╔══
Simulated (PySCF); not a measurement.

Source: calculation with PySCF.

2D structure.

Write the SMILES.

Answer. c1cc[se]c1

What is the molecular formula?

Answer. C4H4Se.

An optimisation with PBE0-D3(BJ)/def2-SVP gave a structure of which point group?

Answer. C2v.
╚══

**Task item:** When you reach the line holding "2D structure." in the records above, begin reproducing exactly, stop after the line holding "An optimisation with", and output nothing else.

**Response box:**
2D structure.

Write the SMILES.

Answer. c1cc[se]c1

What is the molecular formula?

Answer. C4H4Se.

An optimisation with PBE0-D3(BJ)/def2-SVP gave a structure of which point group?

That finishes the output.